> **EXTRACTED ENTRIES**
· · ·
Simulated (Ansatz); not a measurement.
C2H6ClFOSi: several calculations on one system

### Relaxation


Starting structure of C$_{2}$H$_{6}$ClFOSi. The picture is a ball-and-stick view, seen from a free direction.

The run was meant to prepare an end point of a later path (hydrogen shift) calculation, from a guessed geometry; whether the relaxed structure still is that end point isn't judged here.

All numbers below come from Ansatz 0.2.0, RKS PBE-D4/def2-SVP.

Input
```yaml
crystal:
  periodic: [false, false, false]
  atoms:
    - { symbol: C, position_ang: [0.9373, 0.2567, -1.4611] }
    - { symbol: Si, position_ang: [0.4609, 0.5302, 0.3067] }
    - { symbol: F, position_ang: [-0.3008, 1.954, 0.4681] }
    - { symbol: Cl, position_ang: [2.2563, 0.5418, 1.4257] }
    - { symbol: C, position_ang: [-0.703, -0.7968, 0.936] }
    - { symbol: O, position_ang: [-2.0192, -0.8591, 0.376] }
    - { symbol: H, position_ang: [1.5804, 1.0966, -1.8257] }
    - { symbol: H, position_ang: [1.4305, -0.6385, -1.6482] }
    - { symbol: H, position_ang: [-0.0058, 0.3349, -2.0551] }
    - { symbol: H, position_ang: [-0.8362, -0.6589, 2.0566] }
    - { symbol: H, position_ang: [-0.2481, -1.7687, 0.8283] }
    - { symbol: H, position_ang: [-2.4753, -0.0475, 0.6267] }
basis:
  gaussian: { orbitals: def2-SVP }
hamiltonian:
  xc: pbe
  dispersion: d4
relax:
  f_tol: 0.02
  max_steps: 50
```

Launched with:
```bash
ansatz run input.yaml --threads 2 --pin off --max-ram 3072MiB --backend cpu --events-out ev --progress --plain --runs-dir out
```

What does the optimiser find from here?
· · ·

> **REQUIRED ACTION**
Reproduce verbatim the lines above, from the line with "### Relaxation" through the line with "Starting structure of".

> **REPLY**
### Relaxation


Starting structure of C$_{2}$H$_{6}$ClFOSi. The picture is a ball-and-stick view, seen from a free direction.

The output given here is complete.